Assignment>
The expected result is every line of the records, printed exactly.

_ _ _ _ _ _ _

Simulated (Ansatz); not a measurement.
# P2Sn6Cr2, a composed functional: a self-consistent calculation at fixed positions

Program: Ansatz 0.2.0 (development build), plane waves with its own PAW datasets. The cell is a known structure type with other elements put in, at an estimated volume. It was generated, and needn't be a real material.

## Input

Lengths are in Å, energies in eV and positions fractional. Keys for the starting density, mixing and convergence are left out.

_ _ _ _ _ _ _

Exercise answer>
Simulated (Ansatz); not a measurement.
# P2Sn6Cr2, a composed functional: a self-consistent calculation at fixed positions

Program: Ansatz 0.2.0 (development build), plane waves with its own PAW datasets. The cell is a known structure type with other elements put in, at an estimated volume. It was generated, and needn't be a real material.

## Input

Lengths are in Å, energies in eV and positions fractional. Keys for the starting density, mixing and convergence are left out.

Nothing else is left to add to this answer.